■ **Task item**:
From first entry to last, give the listing again verbatim.

■ **Data extract**:
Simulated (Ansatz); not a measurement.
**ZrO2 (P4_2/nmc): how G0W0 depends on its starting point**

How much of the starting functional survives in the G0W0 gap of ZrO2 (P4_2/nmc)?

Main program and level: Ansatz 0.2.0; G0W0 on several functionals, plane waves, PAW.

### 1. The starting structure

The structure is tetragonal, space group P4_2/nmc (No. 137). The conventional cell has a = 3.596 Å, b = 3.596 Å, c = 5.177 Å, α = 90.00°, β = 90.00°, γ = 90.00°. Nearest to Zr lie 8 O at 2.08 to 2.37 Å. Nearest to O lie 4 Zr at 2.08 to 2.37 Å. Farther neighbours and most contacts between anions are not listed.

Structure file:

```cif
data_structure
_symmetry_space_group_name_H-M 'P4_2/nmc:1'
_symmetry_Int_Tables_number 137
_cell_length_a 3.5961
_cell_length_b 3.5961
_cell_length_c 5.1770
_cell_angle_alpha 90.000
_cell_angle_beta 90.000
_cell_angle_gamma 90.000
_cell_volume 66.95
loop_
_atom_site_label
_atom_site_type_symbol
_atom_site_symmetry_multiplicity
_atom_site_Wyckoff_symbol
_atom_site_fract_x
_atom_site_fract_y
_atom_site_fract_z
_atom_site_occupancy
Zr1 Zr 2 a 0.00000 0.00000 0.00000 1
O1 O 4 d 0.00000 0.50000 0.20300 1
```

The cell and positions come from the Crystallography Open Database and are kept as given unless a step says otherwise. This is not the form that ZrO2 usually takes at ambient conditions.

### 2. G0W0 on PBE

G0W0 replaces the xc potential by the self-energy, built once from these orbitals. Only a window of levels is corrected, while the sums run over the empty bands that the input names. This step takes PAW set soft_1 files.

■ **Exercise output**:
Simulated (Ansatz); not a measurement.
**ZrO2 (P4_2/nmc): how G0W0 depends on its starting point**

How much of the starting functional survives in the G0W0 gap of ZrO2 (P4_2/nmc)?

Main program and level: Ansatz 0.2.0; G0W0 on several functionals, plane waves, PAW.

### 1. The starting structure

The structure is tetragonal, space group P4_2/nmc (No. 137). The conventional cell has a = 3.596 Å, b = 3.596 Å, c = 5.177 Å, α = 90.00°, β = 90.00°, γ = 90.00°. Nearest to Zr lie 8 O at 2.08 to 2.37 Å. Nearest to O lie 4 Zr at 2.08 to 2.37 Å. Farther neighbours and most contacts between anions are not listed.

Structure file:

```cif
data_structure
_symmetry_space_group_name_H-M 'P4_2/nmc:1'
_symmetry_Int_Tables_number 137
_cell_length_a 3.5961
_cell_length_b 3.5961
_cell_length_c 5.1770
_cell_angle_alpha 90.000
_cell_angle_beta 90.000
_cell_angle_gamma 90.000
_cell_volume 66.95
loop_
_atom_site_label
_atom_site_type_symbol
_atom_site_symmetry_multiplicity
_atom_site_Wyckoff_symbol
_atom_site_fract_x
_atom_site_fract_y
_atom_site_fract_z
_atom_site_occupancy
Zr1 Zr 2 a 0.00000 0.00000 0.00000 1
O1 O 4 d 0.00000 0.50000 0.20300 1
```

The cell and positions come from the Crystallography Open Database and are kept as given unless a step says otherwise. This is not the form that ZrO2 usually takes at ambient conditions.

### 2. G0W0 on PBE

G0W0 replaces the xc potential by the self-energy, built once from these orbitals. Only a window of levels is corrected, while the sums run over the empty bands that the input names. This step takes PAW set soft_1 files.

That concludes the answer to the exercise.